- **SOURCE DATA**:
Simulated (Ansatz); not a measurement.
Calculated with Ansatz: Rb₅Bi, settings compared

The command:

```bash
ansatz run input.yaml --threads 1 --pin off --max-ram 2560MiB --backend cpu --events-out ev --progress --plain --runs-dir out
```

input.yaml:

- **REQUIREMENT**: To complete this exercise, set down every line above exactly once more.

- **RESPONSE AREA**:
Simulated (Ansatz); not a measurement.
Calculated with Ansatz: Rb₅Bi, settings compared

The command:

```bash
ansatz run input.yaml --threads 1 --pin off --max-ram 2560MiB --backend cpu --events-out ev --progress --plain --runs-dir out
```

input.yaml:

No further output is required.